== Exercise ==
Write out every line exactly, from the first line of the records below through the line that contains "is 19.4 kcal/mol.".

== Dataset ==
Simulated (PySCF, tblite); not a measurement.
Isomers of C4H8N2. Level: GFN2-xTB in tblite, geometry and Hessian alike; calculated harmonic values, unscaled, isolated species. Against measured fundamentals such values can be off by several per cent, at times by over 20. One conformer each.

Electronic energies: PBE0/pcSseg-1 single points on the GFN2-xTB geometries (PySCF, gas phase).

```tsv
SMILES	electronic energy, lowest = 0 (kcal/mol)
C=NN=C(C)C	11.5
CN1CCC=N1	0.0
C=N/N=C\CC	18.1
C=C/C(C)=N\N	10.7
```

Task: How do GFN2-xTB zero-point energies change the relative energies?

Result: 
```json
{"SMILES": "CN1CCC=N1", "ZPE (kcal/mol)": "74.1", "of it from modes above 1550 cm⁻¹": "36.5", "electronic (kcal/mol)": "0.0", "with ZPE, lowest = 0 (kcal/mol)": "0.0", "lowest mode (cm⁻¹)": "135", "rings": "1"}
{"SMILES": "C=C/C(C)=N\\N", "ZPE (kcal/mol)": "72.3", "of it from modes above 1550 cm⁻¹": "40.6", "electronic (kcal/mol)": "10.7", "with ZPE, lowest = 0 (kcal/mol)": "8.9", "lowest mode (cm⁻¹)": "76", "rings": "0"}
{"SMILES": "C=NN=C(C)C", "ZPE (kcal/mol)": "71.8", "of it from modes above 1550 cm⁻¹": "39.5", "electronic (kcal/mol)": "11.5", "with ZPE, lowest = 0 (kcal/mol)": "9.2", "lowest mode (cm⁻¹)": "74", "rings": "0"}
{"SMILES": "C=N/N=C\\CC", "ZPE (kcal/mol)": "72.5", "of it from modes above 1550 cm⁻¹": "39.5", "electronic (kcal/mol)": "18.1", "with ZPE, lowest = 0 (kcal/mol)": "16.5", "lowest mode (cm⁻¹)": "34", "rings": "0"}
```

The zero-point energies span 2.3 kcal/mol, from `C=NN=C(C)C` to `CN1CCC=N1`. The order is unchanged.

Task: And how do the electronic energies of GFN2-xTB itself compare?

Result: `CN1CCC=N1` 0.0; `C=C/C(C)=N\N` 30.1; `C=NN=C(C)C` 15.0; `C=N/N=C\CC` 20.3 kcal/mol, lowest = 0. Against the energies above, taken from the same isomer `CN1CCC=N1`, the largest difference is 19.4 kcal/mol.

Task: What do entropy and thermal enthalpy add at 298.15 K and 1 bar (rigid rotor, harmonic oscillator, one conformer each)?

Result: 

== Reply ==
Simulated (PySCF, tblite); not a measurement.
Isomers of C4H8N2. Level: GFN2-xTB in tblite, geometry and Hessian alike; calculated harmonic values, unscaled, isolated species. Against measured fundamentals such values can be off by several per cent, at times by over 20. One conformer each.

Electronic energies: PBE0/pcSseg-1 single points on the GFN2-xTB geometries (PySCF, gas phase).

```tsv
SMILES	electronic energy, lowest = 0 (kcal/mol)
C=NN=C(C)C	11.5
CN1CCC=N1	0.0
C=N/N=C\CC	18.1
C=C/C(C)=N\N	10.7
```

Task: How do GFN2-xTB zero-point energies change the relative energies?

Result: 
```json
{"SMILES": "CN1CCC=N1", "ZPE (kcal/mol)": "74.1", "of it from modes above 1550 cm⁻¹": "36.5", "electronic (kcal/mol)": "0.0", "with ZPE, lowest = 0 (kcal/mol)": "0.0", "lowest mode (cm⁻¹)": "135", "rings": "1"}
{"SMILES": "C=C/C(C)=N\\N", "ZPE (kcal/mol)": "72.3", "of it from modes above 1550 cm⁻¹": "40.6", "electronic (kcal/mol)": "10.7", "with ZPE, lowest = 0 (kcal/mol)": "8.9", "lowest mode (cm⁻¹)": "76", "rings": "0"}
{"SMILES": "C=NN=C(C)C", "ZPE (kcal/mol)": "71.8", "of it from modes above 1550 cm⁻¹": "39.5", "electronic (kcal/mol)": "11.5", "with ZPE, lowest = 0 (kcal/mol)": "9.2", "lowest mode (cm⁻¹)": "74", "rings": "0"}
{"SMILES": "C=N/N=C\\CC", "ZPE (kcal/mol)": "72.5", "of it from modes above 1550 cm⁻¹": "39.5", "electronic (kcal/mol)": "18.1", "with ZPE, lowest = 0 (kcal/mol)": "16.5", "lowest mode (cm⁻¹)": "34", "rings": "0"}
```

The zero-point energies span 2.3 kcal/mol, from `C=NN=C(C)C` to `CN1CCC=N1`. The order is unchanged.

Task: And how do the electronic energies of GFN2-xTB itself compare?

Result: `CN1CCC=N1` 0.0; `C=C/C(C)=N\N` 30.1; `C=NN=C(C)C` 15.0; `C=N/N=C\CC` 20.3 kcal/mol, lowest = 0. Against the energies above, taken from the same isomer `CN1CCC=N1`, the largest difference is 19.4 kcal/mol.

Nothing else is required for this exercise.